+++ Given information

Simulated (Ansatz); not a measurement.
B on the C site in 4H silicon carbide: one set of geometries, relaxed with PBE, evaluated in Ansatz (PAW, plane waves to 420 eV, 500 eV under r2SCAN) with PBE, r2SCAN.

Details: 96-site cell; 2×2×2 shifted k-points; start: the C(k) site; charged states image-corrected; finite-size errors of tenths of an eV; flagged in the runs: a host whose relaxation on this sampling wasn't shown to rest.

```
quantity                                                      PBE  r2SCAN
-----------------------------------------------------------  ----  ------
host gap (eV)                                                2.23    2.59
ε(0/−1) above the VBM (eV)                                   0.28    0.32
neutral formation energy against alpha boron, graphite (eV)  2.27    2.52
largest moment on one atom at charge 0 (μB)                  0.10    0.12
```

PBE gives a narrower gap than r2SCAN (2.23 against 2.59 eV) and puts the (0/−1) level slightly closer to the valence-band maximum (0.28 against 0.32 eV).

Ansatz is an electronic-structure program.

++++++

• _Task item_
The first line of the data, the line with "PBE gives a", and all lines in between are to be copied exactly. Leave out everything else.

• _Response_
Simulated (Ansatz); not a measurement.
B on the C site in 4H silicon carbide: one set of geometries, relaxed with PBE, evaluated in Ansatz (PAW, plane waves to 420 eV, 500 eV under r2SCAN) with PBE, r2SCAN.

Details: 96-site cell; 2×2×2 shifted k-points; start: the C(k) site; charged states image-corrected; finite-size errors of tenths of an eV; flagged in the runs: a host whose relaxation on this sampling wasn't shown to rest.

```
quantity                                                      PBE  r2SCAN
-----------------------------------------------------------  ----  ------
host gap (eV)                                                2.23    2.59
ε(0/−1) above the VBM (eV)                                   0.28    0.32
neutral formation energy against alpha boron, graphite (eV)  2.27    2.52
largest moment on one atom at charge 0 (μB)                  0.10    0.12
```

PBE gives a narrower gap than r2SCAN (2.23 against 2.59 eV) and puts the (0/−1) level slightly closer to the valence-band maximum (0.28 against 0.32 eV).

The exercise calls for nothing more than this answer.